*** Opening of Data for review ***
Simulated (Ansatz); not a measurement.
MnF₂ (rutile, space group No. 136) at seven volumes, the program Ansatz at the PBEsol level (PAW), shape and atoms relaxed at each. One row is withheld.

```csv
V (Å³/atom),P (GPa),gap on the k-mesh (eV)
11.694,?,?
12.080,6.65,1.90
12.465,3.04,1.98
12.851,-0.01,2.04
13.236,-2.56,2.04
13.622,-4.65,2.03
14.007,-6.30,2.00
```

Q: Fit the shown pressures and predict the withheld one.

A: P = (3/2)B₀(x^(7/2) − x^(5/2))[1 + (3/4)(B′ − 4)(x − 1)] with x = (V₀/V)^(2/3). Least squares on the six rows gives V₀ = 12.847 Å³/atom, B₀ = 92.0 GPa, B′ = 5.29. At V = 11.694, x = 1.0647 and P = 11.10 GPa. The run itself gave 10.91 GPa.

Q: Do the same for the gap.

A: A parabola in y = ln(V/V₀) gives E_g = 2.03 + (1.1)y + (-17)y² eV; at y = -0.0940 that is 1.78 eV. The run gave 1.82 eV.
*** Close of Data for review ***

Work item - In the listing above, transcribe exactly everything from the line containing "A: P = (3/2)B₀(x^(7/2)" down to the line containing "Q: Do the same for the gap.", including both and nothing more.

Solution -
A: P = (3/2)B₀(x^(7/2) − x^(5/2))[1 + (3/4)(B′ − 4)(x − 1)] with x = (V₀/V)^(2/3). Least squares on the six rows gives V₀ = 12.847 Å³/atom, B₀ = 92.0 GPa, B′ = 5.29. At V = 11.694, x = 1.0647 and P = 11.10 GPa. The run itself gave 10.91 GPa.

Q: Do the same for the gap.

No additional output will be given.